» **TASK ITEM**:
Return the data that follows, keeping every word and mark unchanged.

DATASET ENTRIES Start Marker

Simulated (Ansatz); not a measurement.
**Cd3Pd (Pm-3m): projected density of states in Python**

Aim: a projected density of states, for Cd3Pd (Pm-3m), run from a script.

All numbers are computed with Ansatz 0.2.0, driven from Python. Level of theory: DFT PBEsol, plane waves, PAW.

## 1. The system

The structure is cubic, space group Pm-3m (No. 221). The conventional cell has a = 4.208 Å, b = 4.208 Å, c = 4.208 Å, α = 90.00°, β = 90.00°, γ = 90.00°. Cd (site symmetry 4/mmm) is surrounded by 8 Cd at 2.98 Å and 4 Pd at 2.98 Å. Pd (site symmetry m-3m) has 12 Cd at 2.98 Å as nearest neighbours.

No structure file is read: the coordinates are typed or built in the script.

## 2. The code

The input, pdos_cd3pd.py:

DATASET ENTRIES End Marker

» **EXERCISE RESPONSE**:
Simulated (Ansatz); not a measurement.
**Cd3Pd (Pm-3m): projected density of states in Python**

Aim: a projected density of states, for Cd3Pd (Pm-3m), run from a script.

All numbers are computed with Ansatz 0.2.0, driven from Python. Level of theory: DFT PBEsol, plane waves, PAW.

## 1. The system

The structure is cubic, space group Pm-3m (No. 221). The conventional cell has a = 4.208 Å, b = 4.208 Å, c = 4.208 Å, α = 90.00°, β = 90.00°, γ = 90.00°. Cd (site symmetry 4/mmm) is surrounded by 8 Cd at 2.98 Å and 4 Pd at 2.98 Å. Pd (site symmetry m-3m) has 12 Cd at 2.98 Å as nearest neighbours.

No structure file is read: the coordinates are typed or built in the script.

## 2. The code

The input, pdos_cd3pd.py:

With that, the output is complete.